SOURCE MATERIAL Block Start

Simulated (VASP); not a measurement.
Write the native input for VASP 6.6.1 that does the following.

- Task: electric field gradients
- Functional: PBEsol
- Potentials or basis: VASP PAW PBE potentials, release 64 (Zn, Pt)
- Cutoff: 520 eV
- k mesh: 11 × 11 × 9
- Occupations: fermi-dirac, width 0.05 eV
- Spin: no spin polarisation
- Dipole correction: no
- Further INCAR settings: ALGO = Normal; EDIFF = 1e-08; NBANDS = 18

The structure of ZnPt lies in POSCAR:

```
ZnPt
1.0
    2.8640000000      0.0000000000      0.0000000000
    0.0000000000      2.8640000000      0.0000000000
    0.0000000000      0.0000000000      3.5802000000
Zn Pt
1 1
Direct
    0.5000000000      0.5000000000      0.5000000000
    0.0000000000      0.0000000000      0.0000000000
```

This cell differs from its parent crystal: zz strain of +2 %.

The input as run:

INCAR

SOURCE MATERIAL Block End

> [WORK INSTRUCTION] Could you please retype the lines from the start of the data through the line with "The input as", both included, and nothing else?

> [TASK ANSWER]
Simulated (VASP); not a measurement.
Write the native input for VASP 6.6.1 that does the following.

- Task: electric field gradients
- Functional: PBEsol
- Potentials or basis: VASP PAW PBE potentials, release 64 (Zn, Pt)
- Cutoff: 520 eV
- k mesh: 11 × 11 × 9
- Occupations: fermi-dirac, width 0.05 eV
- Spin: no spin polarisation
- Dipole correction: no
- Further INCAR settings: ALGO = Normal; EDIFF = 1e-08; NBANDS = 18

The structure of ZnPt lies in POSCAR:

```
ZnPt
1.0
    2.8640000000      0.0000000000      0.0000000000
    0.0000000000      2.8640000000      0.0000000000
    0.0000000000      0.0000000000      3.5802000000
Zn Pt
1 1
Direct
    0.5000000000      0.5000000000      0.5000000000
    0.0000000000      0.0000000000      0.0000000000
```

This cell differs from its parent crystal: zz strain of +2 %.

The input as run:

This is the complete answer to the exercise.